WORK TASK:
Could you return the whole listing, character for character?

╭──

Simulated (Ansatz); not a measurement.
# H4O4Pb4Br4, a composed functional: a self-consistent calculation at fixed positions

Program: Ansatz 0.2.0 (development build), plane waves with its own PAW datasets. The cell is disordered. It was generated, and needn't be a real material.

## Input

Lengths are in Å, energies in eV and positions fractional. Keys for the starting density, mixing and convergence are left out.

╰──

PROBLEM SOLUTION:
Simulated (Ansatz); not a measurement.
# H4O4Pb4Br4, a composed functional: a self-consistent calculation at fixed positions

Program: Ansatz 0.2.0 (development build), plane waves with its own PAW datasets. The cell is disordered. It was generated, and needn't be a real material.

## Input

Lengths are in Å, energies in eV and positions fractional. Keys for the starting density, mixing and convergence are left out.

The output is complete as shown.